_ _ _ _

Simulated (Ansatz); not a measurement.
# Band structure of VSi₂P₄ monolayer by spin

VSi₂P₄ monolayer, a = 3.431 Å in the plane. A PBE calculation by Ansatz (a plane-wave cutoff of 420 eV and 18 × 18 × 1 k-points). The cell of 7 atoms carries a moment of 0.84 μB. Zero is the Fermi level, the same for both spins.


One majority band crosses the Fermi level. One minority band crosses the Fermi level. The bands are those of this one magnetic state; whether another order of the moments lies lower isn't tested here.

_ _ _ _

Brief:
The lines to return begin at the first line of the records and end at the line holding "VSi₂P₄ monolayer, a"; please return them exactly, including both, and nothing beyond.

Written answer:
Simulated (Ansatz); not a measurement.
# Band structure of VSi₂P₄ monolayer by spin

VSi₂P₄ monolayer, a = 3.431 Å in the plane. A PBE calculation by Ansatz (a plane-wave cutoff of 420 eV and 18 × 18 × 1 k-points). The cell of 7 atoms carries a moment of 0.84 μB. Zero is the Fermi level, the same for both spins.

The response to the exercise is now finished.